■ ■ ■ ■ ■ ■ ■

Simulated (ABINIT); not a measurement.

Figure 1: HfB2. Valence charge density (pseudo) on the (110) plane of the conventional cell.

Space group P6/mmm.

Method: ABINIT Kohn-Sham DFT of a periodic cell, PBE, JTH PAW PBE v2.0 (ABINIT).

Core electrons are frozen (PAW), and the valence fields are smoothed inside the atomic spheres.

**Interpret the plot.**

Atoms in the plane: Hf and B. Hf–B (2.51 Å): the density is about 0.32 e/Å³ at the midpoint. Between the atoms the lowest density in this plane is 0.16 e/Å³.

■ ■ ■ ■ ■ ■ ■

__Work instruction__. Please give all the entries above again, exactly as they stand.

__Exercise response__.
Simulated (ABINIT); not a measurement.

Figure 1: HfB2. Valence charge density (pseudo) on the (110) plane of the conventional cell.

Space group P6/mmm.

Method: ABINIT Kohn-Sham DFT of a periodic cell, PBE, JTH PAW PBE v2.0 (ABINIT).

Core electrons are frozen (PAW), and the valence fields are smoothed inside the atomic spheres.

**Interpret the plot.**

Atoms in the plane: Hf and B. Hf–B (2.51 Å): the density is about 0.32 e/Å³ at the midpoint. Between the atoms the lowest density in this plane is 0.16 e/Å³.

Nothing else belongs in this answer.